**Information provided**
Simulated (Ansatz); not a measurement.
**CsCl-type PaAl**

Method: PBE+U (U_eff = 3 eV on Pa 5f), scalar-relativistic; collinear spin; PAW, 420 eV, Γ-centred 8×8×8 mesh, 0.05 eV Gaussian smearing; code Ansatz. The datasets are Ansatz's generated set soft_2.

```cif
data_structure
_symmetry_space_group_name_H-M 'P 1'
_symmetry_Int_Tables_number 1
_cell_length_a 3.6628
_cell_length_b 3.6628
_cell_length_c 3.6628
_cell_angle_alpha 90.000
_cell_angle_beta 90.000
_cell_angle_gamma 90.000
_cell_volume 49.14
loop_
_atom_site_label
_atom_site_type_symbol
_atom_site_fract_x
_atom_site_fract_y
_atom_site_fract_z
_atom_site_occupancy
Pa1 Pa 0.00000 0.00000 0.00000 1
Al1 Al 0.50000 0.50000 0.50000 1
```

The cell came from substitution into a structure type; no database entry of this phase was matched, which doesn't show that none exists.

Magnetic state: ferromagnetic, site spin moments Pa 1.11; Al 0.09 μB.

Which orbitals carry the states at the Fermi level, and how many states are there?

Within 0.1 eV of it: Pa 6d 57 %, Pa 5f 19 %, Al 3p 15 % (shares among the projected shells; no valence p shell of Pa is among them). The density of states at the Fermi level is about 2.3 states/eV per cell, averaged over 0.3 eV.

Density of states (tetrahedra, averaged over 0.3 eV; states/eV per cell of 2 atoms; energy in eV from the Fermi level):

**Work instruction**
Among the entries above, the lines between the ones containing "Magnetic state: ferromagnetic, site" and "Within 0.1 eV", inclusive, are to be transcribed exactly. No other line is to be given.

**Written solution**
Magnetic state: ferromagnetic, site spin moments Pa 1.11; Al 0.09 μB.

Which orbitals carry the states at the Fermi level, and how many states are there?

Within 0.1 eV of it: Pa 6d 57 %, Pa 5f 19 %, Al 3p 15 % (shares among the projected shells; no valence p shell of Pa is among them). The density of states at the Fermi level is about 2.3 states/eV per cell, averaged over 0.3 eV.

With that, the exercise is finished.